__TASK ITEM__.
Reproduce the top of the data verbatim, through and including the line that contains "The run was".

__GIVEN DATA__.
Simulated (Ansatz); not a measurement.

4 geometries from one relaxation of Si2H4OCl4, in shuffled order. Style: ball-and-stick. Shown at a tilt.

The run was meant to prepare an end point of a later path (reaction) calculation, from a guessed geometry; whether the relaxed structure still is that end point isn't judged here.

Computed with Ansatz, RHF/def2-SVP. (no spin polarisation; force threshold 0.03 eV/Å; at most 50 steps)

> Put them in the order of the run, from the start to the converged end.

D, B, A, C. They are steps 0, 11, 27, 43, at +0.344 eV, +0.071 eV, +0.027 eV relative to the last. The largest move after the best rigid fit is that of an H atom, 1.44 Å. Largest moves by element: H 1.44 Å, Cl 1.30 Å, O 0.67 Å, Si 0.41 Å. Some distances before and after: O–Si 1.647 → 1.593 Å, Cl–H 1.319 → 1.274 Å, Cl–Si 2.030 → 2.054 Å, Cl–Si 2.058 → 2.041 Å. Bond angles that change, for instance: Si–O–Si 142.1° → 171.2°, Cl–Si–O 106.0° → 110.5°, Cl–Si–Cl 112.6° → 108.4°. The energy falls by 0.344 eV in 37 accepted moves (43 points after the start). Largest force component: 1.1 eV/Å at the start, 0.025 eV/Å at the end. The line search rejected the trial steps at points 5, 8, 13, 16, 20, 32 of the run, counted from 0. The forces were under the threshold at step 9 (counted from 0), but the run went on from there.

__WRITTEN RESPONSE__.
Simulated (Ansatz); not a measurement.

4 geometries from one relaxation of Si2H4OCl4, in shuffled order. Style: ball-and-stick. Shown at a tilt.

The run was meant to prepare an end point of a later path (reaction) calculation, from a guessed geometry; whether the relaxed structure still is that end point isn't judged here.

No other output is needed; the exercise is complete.